> **Data records**
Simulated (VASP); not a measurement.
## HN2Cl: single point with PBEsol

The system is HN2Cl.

> **Work task**
Reproduce the entries above exactly, every line included.

> **Exercise output**
Simulated (VASP); not a measurement.
## HN2Cl: single point with PBEsol

The system is HN2Cl.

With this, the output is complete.